%%
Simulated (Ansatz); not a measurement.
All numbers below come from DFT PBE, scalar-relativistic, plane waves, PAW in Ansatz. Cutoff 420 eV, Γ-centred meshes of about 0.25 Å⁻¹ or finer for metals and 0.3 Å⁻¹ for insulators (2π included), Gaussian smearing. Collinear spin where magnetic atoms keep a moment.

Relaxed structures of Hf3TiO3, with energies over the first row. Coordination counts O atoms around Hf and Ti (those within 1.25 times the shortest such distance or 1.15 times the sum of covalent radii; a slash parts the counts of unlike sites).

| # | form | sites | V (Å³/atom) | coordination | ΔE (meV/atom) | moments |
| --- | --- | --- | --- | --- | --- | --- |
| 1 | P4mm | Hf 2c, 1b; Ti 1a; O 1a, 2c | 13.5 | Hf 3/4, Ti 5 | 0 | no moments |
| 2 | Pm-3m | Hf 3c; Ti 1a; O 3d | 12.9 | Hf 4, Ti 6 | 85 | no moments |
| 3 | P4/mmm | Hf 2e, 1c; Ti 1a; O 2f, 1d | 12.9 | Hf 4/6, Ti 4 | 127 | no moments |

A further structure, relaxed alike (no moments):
%%

- **ASSIGNMENT**:
The listing above holds a line with "Relaxed structures of" and a line with "127 | no moments |". Print the stretch from the first through the second, exactly and alone.

- **ANSWER SPACE**:
Relaxed structures of Hf3TiO3, with energies over the first row. Coordination counts O atoms around Hf and Ti (those within 1.25 times the shortest such distance or 1.15 times the sum of covalent radii; a slash parts the counts of unlike sites).

| # | form | sites | V (Å³/atom) | coordination | ΔE (meV/atom) | moments |
| --- | --- | --- | --- | --- | --- | --- |
| 1 | P4mm | Hf 2c, 1b; Ti 1a; O 1a, 2c | 13.5 | Hf 3/4, Ti 5 | 0 | no moments |
| 2 | Pm-3m | Hf 3c; Ti 1a; O 3d | 12.9 | Hf 4, Ti 6 | 85 | no moments |
| 3 | P4/mmm | Hf 2e, 1c; Ti 1a; O 2f, 1d | 12.9 | Hf 4/6, Ti 4 | 127 | no moments |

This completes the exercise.